□ □ □ □

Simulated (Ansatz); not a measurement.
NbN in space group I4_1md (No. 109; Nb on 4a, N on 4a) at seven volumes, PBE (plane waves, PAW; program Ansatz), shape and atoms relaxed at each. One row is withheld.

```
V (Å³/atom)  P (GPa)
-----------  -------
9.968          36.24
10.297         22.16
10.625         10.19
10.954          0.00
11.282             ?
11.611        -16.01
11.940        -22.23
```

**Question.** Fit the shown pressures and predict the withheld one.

□ □ □ □

■ ASSIGNMENT ■
Output the material again, line for line.

■ REPLY ■
Simulated (Ansatz); not a measurement.
NbN in space group I4_1md (No. 109; Nb on 4a, N on 4a) at seven volumes, PBE (plane waves, PAW; program Ansatz), shape and atoms relaxed at each. One row is withheld.

```
V (Å³/atom)  P (GPa)
-----------  -------
9.968          36.24
10.297         22.16
10.625         10.19
10.954          0.00
11.282             ?
11.611        -16.01
11.940        -22.23
```

**Question.** Fit the shown pressures and predict the withheld one.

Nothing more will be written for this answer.